Below are some entries. Reproduce them word for word.

(Information shown begins)
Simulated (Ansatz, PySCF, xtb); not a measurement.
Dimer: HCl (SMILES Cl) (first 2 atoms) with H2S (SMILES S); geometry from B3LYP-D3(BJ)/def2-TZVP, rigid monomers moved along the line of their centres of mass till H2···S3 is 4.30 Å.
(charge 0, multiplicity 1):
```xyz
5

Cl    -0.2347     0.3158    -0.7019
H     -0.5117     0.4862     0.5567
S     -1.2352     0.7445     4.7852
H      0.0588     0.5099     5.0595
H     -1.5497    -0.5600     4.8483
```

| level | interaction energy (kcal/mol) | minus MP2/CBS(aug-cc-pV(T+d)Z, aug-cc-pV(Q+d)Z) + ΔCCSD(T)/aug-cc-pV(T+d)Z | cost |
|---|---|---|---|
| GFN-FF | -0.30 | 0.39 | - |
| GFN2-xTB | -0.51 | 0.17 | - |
(Information shown ends)

Task response:
Simulated (Ansatz, PySCF, xtb); not a measurement.
Dimer: HCl (SMILES Cl) (first 2 atoms) with H2S (SMILES S); geometry from B3LYP-D3(BJ)/def2-TZVP, rigid monomers moved along the line of their centres of mass till H2···S3 is 4.30 Å.
(charge 0, multiplicity 1):
```xyz
5

Cl    -0.2347     0.3158    -0.7019
H     -0.5117     0.4862     0.5567
S     -1.2352     0.7445     4.7852
H      0.0588     0.5099     5.0595
H     -1.5497    -0.5600     4.8483
```

| level | interaction energy (kcal/mol) | minus MP2/CBS(aug-cc-pV(T+d)Z, aug-cc-pV(Q+d)Z) + ΔCCSD(T)/aug-cc-pV(T+d)Z | cost |
|---|---|---|---|
| GFN-FF | -0.30 | 0.39 | - |
| GFN2-xTB | -0.51 | 0.17 | - |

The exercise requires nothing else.